» **Task item**:
Output the data below exactly. Leave nothing out.

[Start of Attachment]

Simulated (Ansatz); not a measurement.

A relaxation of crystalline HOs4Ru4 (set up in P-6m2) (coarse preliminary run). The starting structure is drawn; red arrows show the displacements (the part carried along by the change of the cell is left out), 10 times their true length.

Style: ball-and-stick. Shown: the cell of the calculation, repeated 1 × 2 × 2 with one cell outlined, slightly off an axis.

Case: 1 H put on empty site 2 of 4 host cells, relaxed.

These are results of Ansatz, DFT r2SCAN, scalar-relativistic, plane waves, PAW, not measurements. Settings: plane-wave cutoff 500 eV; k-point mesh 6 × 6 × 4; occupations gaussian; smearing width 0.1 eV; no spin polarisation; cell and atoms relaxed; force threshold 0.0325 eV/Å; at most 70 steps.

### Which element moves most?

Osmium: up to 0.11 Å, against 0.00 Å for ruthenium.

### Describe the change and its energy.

[End of Attachment]

» **Worked solution**:
Simulated (Ansatz); not a measurement.

A relaxation of crystalline HOs4Ru4 (set up in P-6m2) (coarse preliminary run). The starting structure is drawn; red arrows show the displacements (the part carried along by the change of the cell is left out), 10 times their true length.

Style: ball-and-stick. Shown: the cell of the calculation, repeated 1 × 2 × 2 with one cell outlined, slightly off an axis.

Case: 1 H put on empty site 2 of 4 host cells, relaxed.

These are results of Ansatz, DFT r2SCAN, scalar-relativistic, plane waves, PAW, not measurements. Settings: plane-wave cutoff 500 eV; k-point mesh 6 × 6 × 4; occupations gaussian; smearing width 0.1 eV; no spin polarisation; cell and atoms relaxed; force threshold 0.0325 eV/Å; at most 70 steps.

### Which element moves most?

Osmium: up to 0.11 Å, against 0.00 Å for ruthenium.

### Describe the change and its energy.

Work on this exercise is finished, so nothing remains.